»»

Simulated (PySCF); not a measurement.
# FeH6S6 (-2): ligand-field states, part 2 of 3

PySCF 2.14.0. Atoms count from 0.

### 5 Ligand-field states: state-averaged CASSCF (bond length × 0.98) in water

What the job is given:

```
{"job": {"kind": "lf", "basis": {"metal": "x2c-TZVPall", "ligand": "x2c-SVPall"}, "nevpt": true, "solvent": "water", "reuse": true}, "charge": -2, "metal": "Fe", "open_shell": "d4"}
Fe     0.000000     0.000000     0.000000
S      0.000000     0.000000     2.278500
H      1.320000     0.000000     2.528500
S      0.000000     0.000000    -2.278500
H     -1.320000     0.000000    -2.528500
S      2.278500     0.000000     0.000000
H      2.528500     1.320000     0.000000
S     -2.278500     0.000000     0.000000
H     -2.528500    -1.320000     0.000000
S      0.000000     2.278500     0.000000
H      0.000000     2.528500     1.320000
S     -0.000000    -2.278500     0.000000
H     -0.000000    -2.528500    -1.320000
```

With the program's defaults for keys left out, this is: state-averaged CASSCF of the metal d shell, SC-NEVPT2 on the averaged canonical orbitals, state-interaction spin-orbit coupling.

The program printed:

««

[Task item] All lines above from the one holding "# FeH6S6 (-2): ligand-field" to the one holding "With the program's", inclusive, are to be copied exactly; no other line is wanted.

[Answer area]
# FeH6S6 (-2): ligand-field states, part 2 of 3

PySCF 2.14.0. Atoms count from 0.

### 5 Ligand-field states: state-averaged CASSCF (bond length × 0.98) in water

What the job is given:

```
{"job": {"kind": "lf", "basis": {"metal": "x2c-TZVPall", "ligand": "x2c-SVPall"}, "nevpt": true, "solvent": "water", "reuse": true}, "charge": -2, "metal": "Fe", "open_shell": "d4"}
Fe     0.000000     0.000000     0.000000
S      0.000000     0.000000     2.278500
H      1.320000     0.000000     2.528500
S      0.000000     0.000000    -2.278500
H     -1.320000     0.000000    -2.528500
S      2.278500     0.000000     0.000000
H      2.528500     1.320000     0.000000
S     -2.278500     0.000000     0.000000
H     -2.528500    -1.320000     0.000000
S      0.000000     2.278500     0.000000
H      0.000000     2.528500     1.320000
S     -0.000000    -2.278500     0.000000
H     -0.000000    -2.528500    -1.320000
```

With the program's defaults for keys left out, this is: state-averaged CASSCF of the metal d shell, SC-NEVPT2 on the averaged canonical orbitals, state-interaction spin-orbit coupling.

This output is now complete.